*** DATA FOR REVIEW

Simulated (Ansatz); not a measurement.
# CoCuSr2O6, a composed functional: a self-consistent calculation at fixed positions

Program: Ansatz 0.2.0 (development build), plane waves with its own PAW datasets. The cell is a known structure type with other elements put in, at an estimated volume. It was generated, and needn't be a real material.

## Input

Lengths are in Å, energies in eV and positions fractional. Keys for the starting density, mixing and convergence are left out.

******

ACTION ITEM: The lines above, from the first through the one containing "# CoCuSr2O6, a", must be restated word for word, with nothing added.

RESULT:
Simulated (Ansatz); not a measurement.
# CoCuSr2O6, a composed functional: a self-consistent calculation at fixed positions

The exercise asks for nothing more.